● **WORK ITEM**: Look in the material below for the line holding "A: Point group". Set it down exactly, with each later line up to and including the line holding "Subscripts of B".

*** SUPPLIED RECORDS

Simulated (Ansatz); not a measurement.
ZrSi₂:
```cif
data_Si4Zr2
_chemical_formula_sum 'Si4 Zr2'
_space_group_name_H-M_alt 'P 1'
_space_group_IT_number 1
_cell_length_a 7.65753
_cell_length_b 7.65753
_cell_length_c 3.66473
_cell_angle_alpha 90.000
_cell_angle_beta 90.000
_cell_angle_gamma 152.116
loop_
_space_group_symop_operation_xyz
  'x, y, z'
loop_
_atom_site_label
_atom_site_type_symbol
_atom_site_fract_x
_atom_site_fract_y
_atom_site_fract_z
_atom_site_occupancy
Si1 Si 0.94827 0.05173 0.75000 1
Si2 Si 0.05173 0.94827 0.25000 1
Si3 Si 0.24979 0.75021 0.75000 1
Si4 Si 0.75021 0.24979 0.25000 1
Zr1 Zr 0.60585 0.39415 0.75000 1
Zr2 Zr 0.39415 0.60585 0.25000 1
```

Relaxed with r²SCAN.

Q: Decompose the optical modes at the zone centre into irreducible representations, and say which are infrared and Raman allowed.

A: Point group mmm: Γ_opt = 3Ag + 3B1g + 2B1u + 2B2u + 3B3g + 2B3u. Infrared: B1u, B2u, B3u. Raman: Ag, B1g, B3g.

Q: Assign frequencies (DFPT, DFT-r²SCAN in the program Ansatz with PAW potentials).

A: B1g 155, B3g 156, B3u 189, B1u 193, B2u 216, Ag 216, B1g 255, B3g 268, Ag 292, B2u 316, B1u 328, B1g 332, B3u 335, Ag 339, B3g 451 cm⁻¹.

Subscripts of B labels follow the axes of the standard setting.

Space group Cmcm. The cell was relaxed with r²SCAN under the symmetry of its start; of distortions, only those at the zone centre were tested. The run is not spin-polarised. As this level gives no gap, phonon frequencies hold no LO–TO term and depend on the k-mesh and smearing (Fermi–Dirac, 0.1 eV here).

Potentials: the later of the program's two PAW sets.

******

● **YOUR SOLUTION**:
A: Point group mmm: Γ_opt = 3Ag + 3B1g + 2B1u + 2B2u + 3B3g + 2B3u. Infrared: B1u, B2u, B3u. Raman: Ag, B1g, B3g.

Q: Assign frequencies (DFPT, DFT-r²SCAN in the program Ansatz with PAW potentials).

A: B1g 155, B3g 156, B3u 189, B1u 193, B2u 216, Ag 216, B1g 255, B3g 268, Ag 292, B2u 316, B1u 328, B1g 332, B3u 335, Ag 339, B3g 451 cm⁻¹.

Subscripts of B labels follow the axes of the standard setting.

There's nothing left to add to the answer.